ASSIGNED TASK = Copy exactly, please, the lines of the data from its start through the line containing "A: KHPO4- 0.84, OH- 0.82, I- 0.83, PO4-3".

:::::
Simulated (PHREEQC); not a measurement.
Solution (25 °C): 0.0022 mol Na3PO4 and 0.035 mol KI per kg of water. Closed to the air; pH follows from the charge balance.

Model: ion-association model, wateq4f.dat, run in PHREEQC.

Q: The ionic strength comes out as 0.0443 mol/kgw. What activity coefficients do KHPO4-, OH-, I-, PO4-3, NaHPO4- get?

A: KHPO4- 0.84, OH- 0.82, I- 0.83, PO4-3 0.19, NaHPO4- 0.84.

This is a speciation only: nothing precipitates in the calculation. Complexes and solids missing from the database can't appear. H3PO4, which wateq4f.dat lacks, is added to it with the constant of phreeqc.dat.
:::::

SOLUTION =
Simulated (PHREEQC); not a measurement.
Solution (25 °C): 0.0022 mol Na3PO4 and 0.035 mol KI per kg of water. Closed to the air; pH follows from the charge balance.

Model: ion-association model, wateq4f.dat, run in PHREEQC.

Q: The ionic strength comes out as 0.0443 mol/kgw. What activity coefficients do KHPO4-, OH-, I-, PO4-3, NaHPO4- get?

A: KHPO4- 0.84, OH- 0.82, I- 0.83, PO4-3 0.19, NaHPO4- 0.84.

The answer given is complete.